▸ Material provided:
□ □ □

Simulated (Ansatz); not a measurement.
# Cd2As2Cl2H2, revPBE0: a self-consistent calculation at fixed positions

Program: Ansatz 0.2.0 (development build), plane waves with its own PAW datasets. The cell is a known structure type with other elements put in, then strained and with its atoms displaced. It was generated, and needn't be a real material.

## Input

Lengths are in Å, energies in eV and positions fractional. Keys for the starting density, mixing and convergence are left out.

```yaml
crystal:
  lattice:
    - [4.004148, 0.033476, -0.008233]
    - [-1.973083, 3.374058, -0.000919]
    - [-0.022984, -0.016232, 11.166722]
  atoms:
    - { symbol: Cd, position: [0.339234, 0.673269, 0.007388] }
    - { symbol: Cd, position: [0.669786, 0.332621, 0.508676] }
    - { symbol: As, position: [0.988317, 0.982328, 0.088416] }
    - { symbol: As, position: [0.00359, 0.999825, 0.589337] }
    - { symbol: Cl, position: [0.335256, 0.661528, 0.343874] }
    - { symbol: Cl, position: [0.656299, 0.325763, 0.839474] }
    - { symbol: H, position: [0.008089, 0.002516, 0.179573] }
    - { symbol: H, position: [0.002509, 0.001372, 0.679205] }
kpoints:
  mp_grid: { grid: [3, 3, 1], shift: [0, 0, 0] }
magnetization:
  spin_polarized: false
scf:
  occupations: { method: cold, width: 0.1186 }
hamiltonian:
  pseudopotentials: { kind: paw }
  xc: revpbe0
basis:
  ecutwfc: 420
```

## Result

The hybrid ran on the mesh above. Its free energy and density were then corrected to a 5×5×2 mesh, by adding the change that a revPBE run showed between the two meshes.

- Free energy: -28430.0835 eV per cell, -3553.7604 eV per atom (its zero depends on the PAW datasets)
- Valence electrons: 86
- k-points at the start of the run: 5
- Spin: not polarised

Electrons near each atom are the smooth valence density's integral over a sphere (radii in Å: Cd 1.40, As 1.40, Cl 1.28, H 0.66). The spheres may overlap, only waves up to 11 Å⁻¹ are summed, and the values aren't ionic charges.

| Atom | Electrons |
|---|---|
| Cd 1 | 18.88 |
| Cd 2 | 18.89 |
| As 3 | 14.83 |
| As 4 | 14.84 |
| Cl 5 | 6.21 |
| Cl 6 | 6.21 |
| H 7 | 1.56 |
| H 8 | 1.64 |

□ □ □

▸ Work instruction: Lines from the top of the data above through the line containing "# Cd2As2Cl2H2, revPBE0: a" must be repeated exactly. All other lines stay out.

▸ Exercise solution:
Simulated (Ansatz); not a measurement.
# Cd2As2Cl2H2, revPBE0: a self-consistent calculation at fixed positions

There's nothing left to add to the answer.